> [Action item]
Find the line holding "## 1. Starting point" in the entries below. Give it again exactly, along with every line after it up to and including the line holding "## 2. A single-point".

> [Data listing]
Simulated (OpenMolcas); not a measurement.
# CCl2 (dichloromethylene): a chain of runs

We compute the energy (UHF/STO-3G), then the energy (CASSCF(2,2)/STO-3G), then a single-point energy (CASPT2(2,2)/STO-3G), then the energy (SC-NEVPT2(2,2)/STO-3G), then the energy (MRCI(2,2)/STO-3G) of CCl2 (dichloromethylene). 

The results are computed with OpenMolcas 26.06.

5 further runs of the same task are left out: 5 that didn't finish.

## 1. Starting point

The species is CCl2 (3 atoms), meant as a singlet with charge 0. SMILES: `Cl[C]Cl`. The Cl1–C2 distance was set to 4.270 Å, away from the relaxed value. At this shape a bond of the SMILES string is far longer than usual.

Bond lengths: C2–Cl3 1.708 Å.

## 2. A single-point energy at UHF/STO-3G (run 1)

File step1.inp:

> [Worked solution]
## 1. Starting point

The species is CCl2 (3 atoms), meant as a singlet with charge 0. SMILES: `Cl[C]Cl`. The Cl1–C2 distance was set to 4.270 Å, away from the relaxed value. At this shape a bond of the SMILES string is far longer than usual.

Bond lengths: C2–Cl3 1.708 Å.

## 2. A single-point energy at UHF/STO-3G (run 1)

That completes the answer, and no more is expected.